# Work order
Reproduce, character for character, the entries from their opening line through the line with "Question: Fit a".

# Dataset records
====

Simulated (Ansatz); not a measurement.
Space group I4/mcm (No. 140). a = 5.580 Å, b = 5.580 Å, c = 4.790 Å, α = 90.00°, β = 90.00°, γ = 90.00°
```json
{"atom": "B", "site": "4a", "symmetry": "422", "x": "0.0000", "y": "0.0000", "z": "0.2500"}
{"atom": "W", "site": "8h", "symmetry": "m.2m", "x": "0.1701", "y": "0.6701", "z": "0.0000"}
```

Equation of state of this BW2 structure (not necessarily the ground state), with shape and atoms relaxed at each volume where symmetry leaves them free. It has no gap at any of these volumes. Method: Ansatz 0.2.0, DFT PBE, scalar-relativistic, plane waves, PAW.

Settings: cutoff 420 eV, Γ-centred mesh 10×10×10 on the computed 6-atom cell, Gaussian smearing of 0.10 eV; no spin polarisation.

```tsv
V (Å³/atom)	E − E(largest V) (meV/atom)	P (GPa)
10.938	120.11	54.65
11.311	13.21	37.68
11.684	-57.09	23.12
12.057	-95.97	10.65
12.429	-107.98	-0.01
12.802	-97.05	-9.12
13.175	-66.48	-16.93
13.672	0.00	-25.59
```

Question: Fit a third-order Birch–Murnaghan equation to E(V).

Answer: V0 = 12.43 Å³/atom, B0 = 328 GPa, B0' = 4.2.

====

# Exercise response
Simulated (Ansatz); not a measurement.
Space group I4/mcm (No. 140). a = 5.580 Å, b = 5.580 Å, c = 4.790 Å, α = 90.00°, β = 90.00°, γ = 90.00°
```json
{"atom": "B", "site": "4a", "symmetry": "422", "x": "0.0000", "y": "0.0000", "z": "0.2500"}
{"atom": "W", "site": "8h", "symmetry": "m.2m", "x": "0.1701", "y": "0.6701", "z": "0.0000"}
```

Equation of state of this BW2 structure (not necessarily the ground state), with shape and atoms relaxed at each volume where symmetry leaves them free. It has no gap at any of these volumes. Method: Ansatz 0.2.0, DFT PBE, scalar-relativistic, plane waves, PAW.

Settings: cutoff 420 eV, Γ-centred mesh 10×10×10 on the computed 6-atom cell, Gaussian smearing of 0.10 eV; no spin polarisation.

```tsv
V (Å³/atom)	E − E(largest V) (meV/atom)	P (GPa)
10.938	120.11	54.65
11.311	13.21	37.68
11.684	-57.09	23.12
12.057	-95.97	10.65
12.429	-107.98	-0.01
12.802	-97.05	-9.12
13.175	-66.48	-16.93
13.672	0.00	-25.59
```

Question: Fit a third-order Birch–Murnaghan equation to E(V).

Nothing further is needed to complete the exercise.